===== Exercise data

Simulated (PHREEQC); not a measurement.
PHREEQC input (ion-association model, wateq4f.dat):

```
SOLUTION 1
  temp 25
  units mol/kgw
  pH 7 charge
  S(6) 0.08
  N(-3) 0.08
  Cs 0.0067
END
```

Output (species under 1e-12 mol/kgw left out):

==========

Each line of the material should be duplicated exactly, please.

Exercise solution
Simulated (PHREEQC); not a measurement.
PHREEQC input (ion-association model, wateq4f.dat):

```
SOLUTION 1
  temp 25
  units mol/kgw
  pH 7 charge
  S(6) 0.08
  N(-3) 0.08
  Cs 0.0067
END
```

Output (species under 1e-12 mol/kgw left out):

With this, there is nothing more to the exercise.